## Data for review
==*==
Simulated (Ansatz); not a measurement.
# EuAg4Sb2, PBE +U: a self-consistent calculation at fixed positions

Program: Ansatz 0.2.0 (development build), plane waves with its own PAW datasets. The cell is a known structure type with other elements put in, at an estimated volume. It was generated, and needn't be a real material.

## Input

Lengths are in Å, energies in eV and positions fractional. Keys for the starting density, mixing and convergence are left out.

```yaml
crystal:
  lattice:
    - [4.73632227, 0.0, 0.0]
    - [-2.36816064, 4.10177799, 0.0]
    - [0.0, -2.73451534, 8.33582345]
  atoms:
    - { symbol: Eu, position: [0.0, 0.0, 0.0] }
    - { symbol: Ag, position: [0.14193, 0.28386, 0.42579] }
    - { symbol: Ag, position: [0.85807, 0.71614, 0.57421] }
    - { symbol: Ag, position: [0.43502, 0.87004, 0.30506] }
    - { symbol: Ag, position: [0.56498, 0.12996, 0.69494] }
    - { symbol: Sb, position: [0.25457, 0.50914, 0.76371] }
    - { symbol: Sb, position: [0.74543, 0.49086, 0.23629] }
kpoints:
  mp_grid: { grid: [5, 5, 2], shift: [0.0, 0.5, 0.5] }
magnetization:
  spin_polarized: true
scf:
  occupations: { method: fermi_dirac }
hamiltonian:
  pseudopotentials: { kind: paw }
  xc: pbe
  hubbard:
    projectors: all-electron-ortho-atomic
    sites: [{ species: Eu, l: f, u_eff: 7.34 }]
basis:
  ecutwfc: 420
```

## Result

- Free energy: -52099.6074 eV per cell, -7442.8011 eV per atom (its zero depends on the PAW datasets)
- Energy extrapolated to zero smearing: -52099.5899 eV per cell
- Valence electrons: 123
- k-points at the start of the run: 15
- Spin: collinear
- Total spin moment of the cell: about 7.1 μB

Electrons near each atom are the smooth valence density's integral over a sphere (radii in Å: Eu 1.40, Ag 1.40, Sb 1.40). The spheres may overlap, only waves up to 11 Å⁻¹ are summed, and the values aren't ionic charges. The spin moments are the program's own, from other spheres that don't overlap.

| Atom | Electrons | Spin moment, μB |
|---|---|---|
==*==

## Assigned task
Up to and including the line with "- Total spin moment of the cell: about 7.1 μB", reproduce the material above exactly as it appears, starting from its first line.

## Exercise solution
Simulated (Ansatz); not a measurement.
# EuAg4Sb2, PBE +U: a self-consistent calculation at fixed positions

Program: Ansatz 0.2.0 (development build), plane waves with its own PAW datasets. The cell is a known structure type with other elements put in, at an estimated volume. It was generated, and needn't be a real material.

## Input

Lengths are in Å, energies in eV and positions fractional. Keys for the starting density, mixing and convergence are left out.

```yaml
crystal:
  lattice:
    - [4.73632227, 0.0, 0.0]
    - [-2.36816064, 4.10177799, 0.0]
    - [0.0, -2.73451534, 8.33582345]
  atoms:
    - { symbol: Eu, position: [0.0, 0.0, 0.0] }
    - { symbol: Ag, position: [0.14193, 0.28386, 0.42579] }
    - { symbol: Ag, position: [0.85807, 0.71614, 0.57421] }
    - { symbol: Ag, position: [0.43502, 0.87004, 0.30506] }
    - { symbol: Ag, position: [0.56498, 0.12996, 0.69494] }
    - { symbol: Sb, position: [0.25457, 0.50914, 0.76371] }
    - { symbol: Sb, position: [0.74543, 0.49086, 0.23629] }
kpoints:
  mp_grid: { grid: [5, 5, 2], shift: [0.0, 0.5, 0.5] }
magnetization:
  spin_polarized: true
scf:
  occupations: { method: fermi_dirac }
hamiltonian:
  pseudopotentials: { kind: paw }
  xc: pbe
  hubbard:
    projectors: all-electron-ortho-atomic
    sites: [{ species: Eu, l: f, u_eff: 7.34 }]
basis:
  ecutwfc: 420
```

## Result

- Free energy: -52099.6074 eV per cell, -7442.8011 eV per atom (its zero depends on the PAW datasets)
- Energy extrapolated to zero smearing: -52099.5899 eV per cell
- Valence electrons: 123
- k-points at the start of the run: 15
- Spin: collinear
- Total spin moment of the cell: about 7.1 μB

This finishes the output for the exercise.